## SOURCE INFORMATION
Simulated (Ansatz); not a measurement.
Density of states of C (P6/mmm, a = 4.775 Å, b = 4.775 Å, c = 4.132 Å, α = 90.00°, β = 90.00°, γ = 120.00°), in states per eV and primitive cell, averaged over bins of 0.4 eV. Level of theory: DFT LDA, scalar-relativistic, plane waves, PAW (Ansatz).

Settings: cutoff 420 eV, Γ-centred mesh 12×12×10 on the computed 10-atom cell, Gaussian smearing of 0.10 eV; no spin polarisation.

## WORK ITEM
Exact copies of all the records are required.

## EXERCISE SOLUTION
Simulated (Ansatz); not a measurement.
Density of states of C (P6/mmm, a = 4.775 Å, b = 4.775 Å, c = 4.132 Å, α = 90.00°, β = 90.00°, γ = 120.00°), in states per eV and primitive cell, averaged over bins of 0.4 eV. Level of theory: DFT LDA, scalar-relativistic, plane waves, PAW (Ansatz).

Settings: cutoff 420 eV, Γ-centred mesh 12×12×10 on the computed 10-atom cell, Gaussian smearing of 0.10 eV; no spin polarisation.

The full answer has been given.